**DATASET EXTRACT:**
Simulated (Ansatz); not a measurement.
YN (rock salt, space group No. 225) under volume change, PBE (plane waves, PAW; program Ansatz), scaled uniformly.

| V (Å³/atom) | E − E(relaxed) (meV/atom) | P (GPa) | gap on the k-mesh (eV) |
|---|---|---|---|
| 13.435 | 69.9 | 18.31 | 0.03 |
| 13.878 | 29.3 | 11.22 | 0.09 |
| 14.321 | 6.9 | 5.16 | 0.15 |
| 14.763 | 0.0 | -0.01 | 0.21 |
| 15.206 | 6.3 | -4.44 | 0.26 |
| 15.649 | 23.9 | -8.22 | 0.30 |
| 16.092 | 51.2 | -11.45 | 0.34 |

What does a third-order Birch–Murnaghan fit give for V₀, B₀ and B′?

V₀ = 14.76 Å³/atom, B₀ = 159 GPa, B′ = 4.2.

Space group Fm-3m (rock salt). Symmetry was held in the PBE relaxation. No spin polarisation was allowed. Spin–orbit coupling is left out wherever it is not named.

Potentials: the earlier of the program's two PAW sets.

**WORK ITEM:**
Everything from the first line above up to and including the line that contains "-4.44 | 0.26 |" should be printed exactly; please print only that.

**WRITTEN SOLUTION:**
Simulated (Ansatz); not a measurement.
YN (rock salt, space group No. 225) under volume change, PBE (plane waves, PAW; program Ansatz), scaled uniformly.

| V (Å³/atom) | E − E(relaxed) (meV/atom) | P (GPa) | gap on the k-mesh (eV) |
|---|---|---|---|
| 13.435 | 69.9 | 18.31 | 0.03 |
| 13.878 | 29.3 | 11.22 | 0.09 |
| 14.321 | 6.9 | 5.16 | 0.15 |
| 14.763 | 0.0 | -0.01 | 0.21 |
| 15.206 | 6.3 | -4.44 | 0.26 |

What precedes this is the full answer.